EXTRACTED INFORMATION: Begin

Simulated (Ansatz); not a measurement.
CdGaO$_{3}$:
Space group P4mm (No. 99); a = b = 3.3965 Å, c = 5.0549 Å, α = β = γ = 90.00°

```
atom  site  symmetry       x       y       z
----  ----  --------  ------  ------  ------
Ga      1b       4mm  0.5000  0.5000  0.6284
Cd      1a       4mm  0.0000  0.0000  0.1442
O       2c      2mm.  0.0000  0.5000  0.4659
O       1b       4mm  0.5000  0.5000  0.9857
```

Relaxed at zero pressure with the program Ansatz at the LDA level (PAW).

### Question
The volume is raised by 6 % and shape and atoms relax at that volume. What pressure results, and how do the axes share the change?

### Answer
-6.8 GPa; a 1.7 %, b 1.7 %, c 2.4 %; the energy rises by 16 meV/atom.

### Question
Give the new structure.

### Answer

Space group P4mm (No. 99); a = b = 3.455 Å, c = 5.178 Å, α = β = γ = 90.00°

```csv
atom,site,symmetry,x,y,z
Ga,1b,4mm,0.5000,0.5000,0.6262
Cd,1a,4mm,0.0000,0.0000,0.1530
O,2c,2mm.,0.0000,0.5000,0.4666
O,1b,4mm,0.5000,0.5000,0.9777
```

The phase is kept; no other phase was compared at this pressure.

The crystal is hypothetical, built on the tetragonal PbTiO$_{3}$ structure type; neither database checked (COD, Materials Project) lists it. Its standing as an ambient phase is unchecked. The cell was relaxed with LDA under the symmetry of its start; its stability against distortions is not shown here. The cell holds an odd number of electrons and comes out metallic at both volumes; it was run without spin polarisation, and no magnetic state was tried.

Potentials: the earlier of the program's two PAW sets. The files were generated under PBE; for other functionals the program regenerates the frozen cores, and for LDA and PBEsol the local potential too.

EXTRACTED INFORMATION: End

ACTION ITEM: Stop after the line containing "The phase is": print exactly the lines from the start of the entries above up to it, that line included.

ANSWER BOX:
Simulated (Ansatz); not a measurement.
CdGaO$_{3}$:
Space group P4mm (No. 99); a = b = 3.3965 Å, c = 5.0549 Å, α = β = γ = 90.00°

```
atom  site  symmetry       x       y       z
----  ----  --------  ------  ------  ------
Ga      1b       4mm  0.5000  0.5000  0.6284
Cd      1a       4mm  0.0000  0.0000  0.1442
O       2c      2mm.  0.0000  0.5000  0.4659
O       1b       4mm  0.5000  0.5000  0.9857
```

Relaxed at zero pressure with the program Ansatz at the LDA level (PAW).

### Question
The volume is raised by 6 % and shape and atoms relax at that volume. What pressure results, and how do the axes share the change?

### Answer
-6.8 GPa; a 1.7 %, b 1.7 %, c 2.4 %; the energy rises by 16 meV/atom.

### Question
Give the new structure.

### Answer

Space group P4mm (No. 99); a = b = 3.455 Å, c = 5.178 Å, α = β = γ = 90.00°

```csv
atom,site,symmetry,x,y,z
Ga,1b,4mm,0.5000,0.5000,0.6262
Cd,1a,4mm,0.0000,0.0000,0.1530
O,2c,2mm.,0.0000,0.5000,0.4666
O,1b,4mm,0.5000,0.5000,0.9777
```

The phase is kept; no other phase was compared at this pressure.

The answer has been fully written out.